EXERCISE:
Set down the data again in full, keeping every line exactly as it is.

DATA RECORDS:
^^^^^^^^

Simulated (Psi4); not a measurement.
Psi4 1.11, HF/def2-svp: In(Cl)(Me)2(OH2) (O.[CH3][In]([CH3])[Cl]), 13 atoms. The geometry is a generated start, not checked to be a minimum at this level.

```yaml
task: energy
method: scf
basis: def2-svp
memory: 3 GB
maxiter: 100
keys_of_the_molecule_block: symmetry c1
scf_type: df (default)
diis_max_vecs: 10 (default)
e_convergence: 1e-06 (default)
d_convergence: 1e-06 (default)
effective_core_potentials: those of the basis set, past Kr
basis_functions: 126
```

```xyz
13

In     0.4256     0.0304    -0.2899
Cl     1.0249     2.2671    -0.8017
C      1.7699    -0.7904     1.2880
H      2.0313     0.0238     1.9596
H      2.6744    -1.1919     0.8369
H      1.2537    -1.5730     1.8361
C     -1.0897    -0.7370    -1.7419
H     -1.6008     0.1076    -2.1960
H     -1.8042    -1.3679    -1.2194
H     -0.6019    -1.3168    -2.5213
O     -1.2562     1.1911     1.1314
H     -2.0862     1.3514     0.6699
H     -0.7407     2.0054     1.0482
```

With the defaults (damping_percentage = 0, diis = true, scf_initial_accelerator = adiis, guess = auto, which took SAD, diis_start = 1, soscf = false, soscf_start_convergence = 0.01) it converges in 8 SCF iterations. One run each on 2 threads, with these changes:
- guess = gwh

^^^^^^^^

PROBLEM SOLUTION:
Simulated (Psi4); not a measurement.
Psi4 1.11, HF/def2-svp: In(Cl)(Me)2(OH2) (O.[CH3][In]([CH3])[Cl]), 13 atoms. The geometry is a generated start, not checked to be a minimum at this level.

```yaml
task: energy
method: scf
basis: def2-svp
memory: 3 GB
maxiter: 100
keys_of_the_molecule_block: symmetry c1
scf_type: df (default)
diis_max_vecs: 10 (default)
e_convergence: 1e-06 (default)
d_convergence: 1e-06 (default)
effective_core_potentials: those of the basis set, past Kr
basis_functions: 126
```

```xyz
13

In     0.4256     0.0304    -0.2899
Cl     1.0249     2.2671    -0.8017
C      1.7699    -0.7904     1.2880
H      2.0313     0.0238     1.9596
H      2.6744    -1.1919     0.8369
H      1.2537    -1.5730     1.8361
C     -1.0897    -0.7370    -1.7419
H     -1.6008     0.1076    -2.1960
H     -1.8042    -1.3679    -1.2194
H     -0.6019    -1.3168    -2.5213
O     -1.2562     1.1911     1.1314
H     -2.0862     1.3514     0.6699
H     -0.7407     2.0054     1.0482
```

With the defaults (damping_percentage = 0, diis = true, scf_initial_accelerator = adiis, guess = auto, which took SAD, diis_start = 1, soscf = false, soscf_start_convergence = 0.01) it converges in 8 SCF iterations. One run each on 2 threads, with these changes:
- guess = gwh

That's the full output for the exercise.